Work item
Line by line, retype the material below exactly, from its first line up to and including the one holding "# A workflow".

Excerpted data
_ _ _ _
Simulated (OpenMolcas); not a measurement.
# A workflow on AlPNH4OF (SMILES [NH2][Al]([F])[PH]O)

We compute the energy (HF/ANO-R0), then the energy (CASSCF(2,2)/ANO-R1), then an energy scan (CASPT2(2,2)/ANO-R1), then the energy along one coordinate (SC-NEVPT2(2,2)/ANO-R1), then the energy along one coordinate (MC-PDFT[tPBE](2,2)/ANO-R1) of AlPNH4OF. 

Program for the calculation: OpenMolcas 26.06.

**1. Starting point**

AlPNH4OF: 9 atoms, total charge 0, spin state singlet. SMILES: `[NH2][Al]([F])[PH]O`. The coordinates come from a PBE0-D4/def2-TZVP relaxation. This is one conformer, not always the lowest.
_ _ _ _

Problem solution
Simulated (OpenMolcas); not a measurement.
# A workflow on AlPNH4OF (SMILES [NH2][Al]([F])[PH]O)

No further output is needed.